Work task: Please write out, exactly as given, every line of the entries below up to and including the line with "g(E) = 8.86668e+19 1/(eV cm^3)".

Available data:
○ ○ ○ ○ ○ ○ ○

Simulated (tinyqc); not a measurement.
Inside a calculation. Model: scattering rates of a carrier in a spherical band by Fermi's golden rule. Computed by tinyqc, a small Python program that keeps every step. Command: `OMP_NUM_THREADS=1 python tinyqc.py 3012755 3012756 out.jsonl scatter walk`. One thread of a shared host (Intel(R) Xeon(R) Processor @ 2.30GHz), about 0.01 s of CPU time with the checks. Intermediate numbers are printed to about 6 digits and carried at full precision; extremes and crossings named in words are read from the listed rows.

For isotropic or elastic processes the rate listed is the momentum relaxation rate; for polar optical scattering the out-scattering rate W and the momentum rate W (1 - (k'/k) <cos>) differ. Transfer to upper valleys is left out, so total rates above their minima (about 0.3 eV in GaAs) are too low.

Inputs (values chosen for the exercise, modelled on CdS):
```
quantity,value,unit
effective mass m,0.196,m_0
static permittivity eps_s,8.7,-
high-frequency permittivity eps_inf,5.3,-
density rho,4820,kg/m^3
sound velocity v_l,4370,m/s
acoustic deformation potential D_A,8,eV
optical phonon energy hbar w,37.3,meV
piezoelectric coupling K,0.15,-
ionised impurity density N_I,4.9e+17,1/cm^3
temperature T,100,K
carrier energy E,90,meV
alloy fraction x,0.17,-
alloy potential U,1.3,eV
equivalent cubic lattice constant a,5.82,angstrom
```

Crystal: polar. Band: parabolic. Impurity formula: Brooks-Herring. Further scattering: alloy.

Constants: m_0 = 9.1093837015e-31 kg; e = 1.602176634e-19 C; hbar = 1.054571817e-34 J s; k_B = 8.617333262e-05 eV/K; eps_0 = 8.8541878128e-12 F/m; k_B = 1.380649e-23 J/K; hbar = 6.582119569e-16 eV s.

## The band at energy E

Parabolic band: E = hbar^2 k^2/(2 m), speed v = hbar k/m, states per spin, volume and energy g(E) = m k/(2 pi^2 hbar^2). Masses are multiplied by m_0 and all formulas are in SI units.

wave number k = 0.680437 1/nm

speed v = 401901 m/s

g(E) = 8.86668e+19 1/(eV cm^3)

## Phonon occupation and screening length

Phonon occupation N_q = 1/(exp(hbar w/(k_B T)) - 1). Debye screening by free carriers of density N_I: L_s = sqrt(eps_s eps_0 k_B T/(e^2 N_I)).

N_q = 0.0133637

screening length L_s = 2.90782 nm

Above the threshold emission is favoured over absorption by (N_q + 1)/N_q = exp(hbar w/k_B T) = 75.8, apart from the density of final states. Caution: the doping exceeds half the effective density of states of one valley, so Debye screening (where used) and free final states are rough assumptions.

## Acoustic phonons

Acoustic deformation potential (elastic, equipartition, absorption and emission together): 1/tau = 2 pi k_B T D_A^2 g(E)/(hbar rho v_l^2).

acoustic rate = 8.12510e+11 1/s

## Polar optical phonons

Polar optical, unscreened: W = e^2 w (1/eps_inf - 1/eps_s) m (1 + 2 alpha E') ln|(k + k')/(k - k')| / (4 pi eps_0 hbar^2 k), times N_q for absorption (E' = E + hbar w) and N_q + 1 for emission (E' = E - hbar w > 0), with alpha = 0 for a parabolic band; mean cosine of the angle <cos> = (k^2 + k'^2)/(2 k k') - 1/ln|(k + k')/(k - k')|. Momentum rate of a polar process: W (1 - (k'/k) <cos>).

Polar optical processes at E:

○ ○ ○ ○ ○ ○ ○

Task answer:
Simulated (tinyqc); not a measurement.
Inside a calculation. Model: scattering rates of a carrier in a spherical band by Fermi's golden rule. Computed by tinyqc, a small Python program that keeps every step. Command: `OMP_NUM_THREADS=1 python tinyqc.py 3012755 3012756 out.jsonl scatter walk`. One thread of a shared host (Intel(R) Xeon(R) Processor @ 2.30GHz), about 0.01 s of CPU time with the checks. Intermediate numbers are printed to about 6 digits and carried at full precision; extremes and crossings named in words are read from the listed rows.

For isotropic or elastic processes the rate listed is the momentum relaxation rate; for polar optical scattering the out-scattering rate W and the momentum rate W (1 - (k'/k) <cos>) differ. Transfer to upper valleys is left out, so total rates above their minima (about 0.3 eV in GaAs) are too low.

Inputs (values chosen for the exercise, modelled on CdS):
```
quantity,value,unit
effective mass m,0.196,m_0
static permittivity eps_s,8.7,-
high-frequency permittivity eps_inf,5.3,-
density rho,4820,kg/m^3
sound velocity v_l,4370,m/s
acoustic deformation potential D_A,8,eV
optical phonon energy hbar w,37.3,meV
piezoelectric coupling K,0.15,-
ionised impurity density N_I,4.9e+17,1/cm^3
temperature T,100,K
carrier energy E,90,meV
alloy fraction x,0.17,-
alloy potential U,1.3,eV
equivalent cubic lattice constant a,5.82,angstrom
```

Crystal: polar. Band: parabolic. Impurity formula: Brooks-Herring. Further scattering: alloy.

Constants: m_0 = 9.1093837015e-31 kg; e = 1.602176634e-19 C; hbar = 1.054571817e-34 J s; k_B = 8.617333262e-05 eV/K; eps_0 = 8.8541878128e-12 F/m; k_B = 1.380649e-23 J/K; hbar = 6.582119569e-16 eV s.

## The band at energy E

Parabolic band: E = hbar^2 k^2/(2 m), speed v = hbar k/m, states per spin, volume and energy g(E) = m k/(2 pi^2 hbar^2). Masses are multiplied by m_0 and all formulas are in SI units.

wave number k = 0.680437 1/nm

speed v = 401901 m/s

g(E) = 8.86668e+19 1/(eV cm^3)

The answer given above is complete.